## Extracted material:
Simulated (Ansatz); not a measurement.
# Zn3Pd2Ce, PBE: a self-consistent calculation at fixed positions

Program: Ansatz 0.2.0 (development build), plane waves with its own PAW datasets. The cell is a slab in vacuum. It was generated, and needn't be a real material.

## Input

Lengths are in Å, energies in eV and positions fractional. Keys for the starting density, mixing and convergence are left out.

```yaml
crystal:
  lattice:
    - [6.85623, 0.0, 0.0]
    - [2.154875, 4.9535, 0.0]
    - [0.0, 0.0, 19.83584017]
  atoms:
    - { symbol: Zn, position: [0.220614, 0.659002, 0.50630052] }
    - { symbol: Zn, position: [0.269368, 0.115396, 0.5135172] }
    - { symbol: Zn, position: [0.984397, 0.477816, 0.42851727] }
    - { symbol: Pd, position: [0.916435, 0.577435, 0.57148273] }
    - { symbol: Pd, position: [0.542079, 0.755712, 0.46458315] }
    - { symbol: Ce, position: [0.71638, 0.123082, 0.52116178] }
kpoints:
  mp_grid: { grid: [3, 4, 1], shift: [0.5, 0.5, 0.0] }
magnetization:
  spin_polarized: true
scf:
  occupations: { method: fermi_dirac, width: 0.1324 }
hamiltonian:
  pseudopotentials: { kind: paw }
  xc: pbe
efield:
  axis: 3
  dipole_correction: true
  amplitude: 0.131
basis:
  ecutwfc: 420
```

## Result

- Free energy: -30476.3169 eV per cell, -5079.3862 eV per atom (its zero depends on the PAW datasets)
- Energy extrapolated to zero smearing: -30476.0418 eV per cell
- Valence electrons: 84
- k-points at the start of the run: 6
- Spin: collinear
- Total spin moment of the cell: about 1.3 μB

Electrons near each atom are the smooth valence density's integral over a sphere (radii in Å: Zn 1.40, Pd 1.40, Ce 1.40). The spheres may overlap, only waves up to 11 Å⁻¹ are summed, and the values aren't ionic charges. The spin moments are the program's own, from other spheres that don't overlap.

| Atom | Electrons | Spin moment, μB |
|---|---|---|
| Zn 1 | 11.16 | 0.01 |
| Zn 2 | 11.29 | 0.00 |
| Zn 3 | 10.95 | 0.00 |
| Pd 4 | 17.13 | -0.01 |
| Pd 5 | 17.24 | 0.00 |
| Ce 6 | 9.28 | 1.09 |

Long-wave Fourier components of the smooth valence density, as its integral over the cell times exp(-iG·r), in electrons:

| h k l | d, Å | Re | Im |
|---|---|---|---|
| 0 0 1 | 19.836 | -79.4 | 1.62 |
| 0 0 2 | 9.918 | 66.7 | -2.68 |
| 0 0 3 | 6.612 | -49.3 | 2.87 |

## Assignment:
What you return must be the lines above that run from the line with "- k-points at the start of the run: 6" to the line with "66.7 | -2.68 |", inclusive, each copied exactly.

## Exercise output:
- k-points at the start of the run: 6
- Spin: collinear
- Total spin moment of the cell: about 1.3 μB

Electrons near each atom are the smooth valence density's integral over a sphere (radii in Å: Zn 1.40, Pd 1.40, Ce 1.40). The spheres may overlap, only waves up to 11 Å⁻¹ are summed, and the values aren't ionic charges. The spin moments are the program's own, from other spheres that don't overlap.

| Atom | Electrons | Spin moment, μB |
|---|---|---|
| Zn 1 | 11.16 | 0.01 |
| Zn 2 | 11.29 | 0.00 |
| Zn 3 | 10.95 | 0.00 |
| Pd 4 | 17.13 | -0.01 |
| Pd 5 | 17.24 | 0.00 |
| Ce 6 | 9.28 | 1.09 |

Long-wave Fourier components of the smooth valence density, as its integral over the cell times exp(-iG·r), in electrons:

| h k l | d, Å | Re | Im |
|---|---|---|---|
| 0 0 1 | 19.836 | -79.4 | 1.62 |
| 0 0 2 | 9.918 | 66.7 | -2.68 |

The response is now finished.